*Work item*
I'd like an exact copy of every line from the start of the entries below through the line containing "Zero-point change 6.1", please.

====
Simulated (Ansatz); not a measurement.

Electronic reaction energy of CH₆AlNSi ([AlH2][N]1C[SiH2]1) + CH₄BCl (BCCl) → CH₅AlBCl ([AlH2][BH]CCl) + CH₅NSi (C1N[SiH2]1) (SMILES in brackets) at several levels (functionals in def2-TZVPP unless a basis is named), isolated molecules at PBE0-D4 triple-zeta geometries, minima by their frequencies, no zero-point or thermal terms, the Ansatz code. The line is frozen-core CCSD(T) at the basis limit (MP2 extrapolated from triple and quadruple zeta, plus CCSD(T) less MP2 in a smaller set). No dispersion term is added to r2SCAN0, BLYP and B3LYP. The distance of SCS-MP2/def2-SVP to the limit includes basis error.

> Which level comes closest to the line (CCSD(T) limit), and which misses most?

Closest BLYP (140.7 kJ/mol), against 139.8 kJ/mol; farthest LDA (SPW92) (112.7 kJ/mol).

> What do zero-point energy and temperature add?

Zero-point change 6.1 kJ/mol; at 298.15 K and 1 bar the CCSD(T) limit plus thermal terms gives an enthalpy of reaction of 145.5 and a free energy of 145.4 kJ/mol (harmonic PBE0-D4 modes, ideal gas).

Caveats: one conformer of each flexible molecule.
====

*Task answer*
Simulated (Ansatz); not a measurement.

Electronic reaction energy of CH₆AlNSi ([AlH2][N]1C[SiH2]1) + CH₄BCl (BCCl) → CH₅AlBCl ([AlH2][BH]CCl) + CH₅NSi (C1N[SiH2]1) (SMILES in brackets) at several levels (functionals in def2-TZVPP unless a basis is named), isolated molecules at PBE0-D4 triple-zeta geometries, minima by their frequencies, no zero-point or thermal terms, the Ansatz code. The line is frozen-core CCSD(T) at the basis limit (MP2 extrapolated from triple and quadruple zeta, plus CCSD(T) less MP2 in a smaller set). No dispersion term is added to r2SCAN0, BLYP and B3LYP. The distance of SCS-MP2/def2-SVP to the limit includes basis error.

> Which level comes closest to the line (CCSD(T) limit), and which misses most?

Closest BLYP (140.7 kJ/mol), against 139.8 kJ/mol; farthest LDA (SPW92) (112.7 kJ/mol).

> What do zero-point energy and temperature add?

Zero-point change 6.1 kJ/mol; at 298.15 K and 1 bar the CCSD(T) limit plus thermal terms gives an enthalpy of reaction of 145.5 and a free energy of 145.4 kJ/mol (harmonic PBE0-D4 modes, ideal gas).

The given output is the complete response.